◆ Brief: Reproduce the entries in full, with no changes.

◆ Data extracts:
◇ ◇ ◇ ◇ ◇
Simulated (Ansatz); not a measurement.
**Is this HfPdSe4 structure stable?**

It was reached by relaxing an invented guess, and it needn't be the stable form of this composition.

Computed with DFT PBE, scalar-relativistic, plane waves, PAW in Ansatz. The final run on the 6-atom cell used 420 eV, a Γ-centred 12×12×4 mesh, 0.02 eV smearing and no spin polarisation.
◇ ◇ ◇ ◇ ◇

◆ Task answer:
Simulated (Ansatz); not a measurement.
**Is this HfPdSe4 structure stable?**

It was reached by relaxing an invented guess, and it needn't be the stable form of this composition.

Computed with DFT PBE, scalar-relativistic, plane waves, PAW in Ansatz. The final run on the 6-atom cell used 420 eV, a Γ-centred 12×12×4 mesh, 0.02 eV smearing and no spin polarisation.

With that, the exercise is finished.